| ACTION ITEM |
All of the entries should be returned without a single change.

☆ ☆ ☆ ☆ ☆ ☆ ☆

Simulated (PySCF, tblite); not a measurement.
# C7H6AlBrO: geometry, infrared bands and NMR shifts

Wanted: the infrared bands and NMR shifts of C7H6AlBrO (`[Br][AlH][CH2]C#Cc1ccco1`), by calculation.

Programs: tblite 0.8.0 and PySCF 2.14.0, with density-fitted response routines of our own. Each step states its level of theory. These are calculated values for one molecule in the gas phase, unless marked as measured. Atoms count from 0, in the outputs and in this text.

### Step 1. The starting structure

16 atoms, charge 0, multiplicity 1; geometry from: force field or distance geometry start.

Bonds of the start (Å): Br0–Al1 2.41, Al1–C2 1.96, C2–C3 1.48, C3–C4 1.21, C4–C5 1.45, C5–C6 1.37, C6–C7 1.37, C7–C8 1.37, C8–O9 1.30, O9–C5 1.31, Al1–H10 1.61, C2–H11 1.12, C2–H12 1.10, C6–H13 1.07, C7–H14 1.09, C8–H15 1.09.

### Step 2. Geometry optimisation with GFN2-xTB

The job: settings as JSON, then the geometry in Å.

☆ ☆ ☆ ☆ ☆ ☆ ☆

| EXERCISE SOLUTION |
Simulated (PySCF, tblite); not a measurement.
# C7H6AlBrO: geometry, infrared bands and NMR shifts

Wanted: the infrared bands and NMR shifts of C7H6AlBrO (`[Br][AlH][CH2]C#Cc1ccco1`), by calculation.

Programs: tblite 0.8.0 and PySCF 2.14.0, with density-fitted response routines of our own. Each step states its level of theory. These are calculated values for one molecule in the gas phase, unless marked as measured. Atoms count from 0, in the outputs and in this text.

### Step 1. The starting structure

16 atoms, charge 0, multiplicity 1; geometry from: force field or distance geometry start.

Bonds of the start (Å): Br0–Al1 2.41, Al1–C2 1.96, C2–C3 1.48, C3–C4 1.21, C4–C5 1.45, C5–C6 1.37, C6–C7 1.37, C7–C8 1.37, C8–O9 1.30, O9–C5 1.31, Al1–H10 1.61, C2–H11 1.12, C2–H12 1.10, C6–H13 1.07, C7–H14 1.09, C8–H15 1.09.

### Step 2. Geometry optimisation with GFN2-xTB

The job: settings as JSON, then the geometry in Å.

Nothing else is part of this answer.